Work instruction.
Without changing a single word, write out every entry.

Supplied data.
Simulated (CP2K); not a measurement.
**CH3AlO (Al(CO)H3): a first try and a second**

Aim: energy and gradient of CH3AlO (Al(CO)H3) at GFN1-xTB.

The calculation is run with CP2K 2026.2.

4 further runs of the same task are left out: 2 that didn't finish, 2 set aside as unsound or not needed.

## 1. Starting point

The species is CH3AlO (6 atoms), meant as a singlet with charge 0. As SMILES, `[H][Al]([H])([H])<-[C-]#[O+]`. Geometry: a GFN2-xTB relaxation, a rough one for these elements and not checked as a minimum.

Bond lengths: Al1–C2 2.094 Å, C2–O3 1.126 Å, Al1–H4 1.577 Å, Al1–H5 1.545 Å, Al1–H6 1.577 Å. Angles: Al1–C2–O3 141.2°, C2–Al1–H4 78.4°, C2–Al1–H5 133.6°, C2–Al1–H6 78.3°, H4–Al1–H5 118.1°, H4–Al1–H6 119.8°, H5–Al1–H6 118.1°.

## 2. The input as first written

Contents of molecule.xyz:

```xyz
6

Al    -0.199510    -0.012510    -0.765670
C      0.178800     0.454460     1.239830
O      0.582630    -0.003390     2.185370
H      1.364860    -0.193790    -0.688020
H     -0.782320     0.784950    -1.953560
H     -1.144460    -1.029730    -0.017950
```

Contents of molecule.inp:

Answer section.
Simulated (CP2K); not a measurement.
**CH3AlO (Al(CO)H3): a first try and a second**

Aim: energy and gradient of CH3AlO (Al(CO)H3) at GFN1-xTB.

The calculation is run with CP2K 2026.2.

4 further runs of the same task are left out: 2 that didn't finish, 2 set aside as unsound or not needed.

## 1. Starting point

The species is CH3AlO (6 atoms), meant as a singlet with charge 0. As SMILES, `[H][Al]([H])([H])<-[C-]#[O+]`. Geometry: a GFN2-xTB relaxation, a rough one for these elements and not checked as a minimum.

Bond lengths: Al1–C2 2.094 Å, C2–O3 1.126 Å, Al1–H4 1.577 Å, Al1–H5 1.545 Å, Al1–H6 1.577 Å. Angles: Al1–C2–O3 141.2°, C2–Al1–H4 78.4°, C2–Al1–H5 133.6°, C2–Al1–H6 78.3°, H4–Al1–H5 118.1°, H4–Al1–H6 119.8°, H5–Al1–H6 118.1°.

## 2. The input as first written

Contents of molecule.xyz:

```xyz
6

Al    -0.199510    -0.012510    -0.765670
C      0.178800     0.454460     1.239830
O      0.582630    -0.003390     2.185370
H      1.364860    -0.193790    -0.688020
H     -0.782320     0.784950    -1.953560
H     -1.144460    -1.029730    -0.017950
```

Contents of molecule.inp:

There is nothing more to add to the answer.